»»

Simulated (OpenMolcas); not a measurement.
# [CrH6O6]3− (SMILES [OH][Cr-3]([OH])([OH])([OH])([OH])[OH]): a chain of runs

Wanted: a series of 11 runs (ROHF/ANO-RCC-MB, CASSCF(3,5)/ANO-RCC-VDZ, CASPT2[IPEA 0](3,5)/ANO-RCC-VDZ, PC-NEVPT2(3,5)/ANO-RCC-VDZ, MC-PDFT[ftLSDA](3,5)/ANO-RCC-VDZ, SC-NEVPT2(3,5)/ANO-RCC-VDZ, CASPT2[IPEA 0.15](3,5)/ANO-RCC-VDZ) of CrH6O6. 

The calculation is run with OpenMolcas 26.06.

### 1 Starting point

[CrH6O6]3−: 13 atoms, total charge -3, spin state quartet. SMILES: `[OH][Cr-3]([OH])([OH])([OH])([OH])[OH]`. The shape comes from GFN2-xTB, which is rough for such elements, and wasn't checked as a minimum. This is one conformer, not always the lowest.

««

-- Exercise --
Could you restate, word for word, the lines above from the one with "Wanted: a series" to the one with "### 1 Starting point", both included?

-- Response box --
Wanted: a series of 11 runs (ROHF/ANO-RCC-MB, CASSCF(3,5)/ANO-RCC-VDZ, CASPT2[IPEA 0](3,5)/ANO-RCC-VDZ, PC-NEVPT2(3,5)/ANO-RCC-VDZ, MC-PDFT[ftLSDA](3,5)/ANO-RCC-VDZ, SC-NEVPT2(3,5)/ANO-RCC-VDZ, CASPT2[IPEA 0.15](3,5)/ANO-RCC-VDZ) of CrH6O6. 

The calculation is run with OpenMolcas 26.06.

### 1 Starting point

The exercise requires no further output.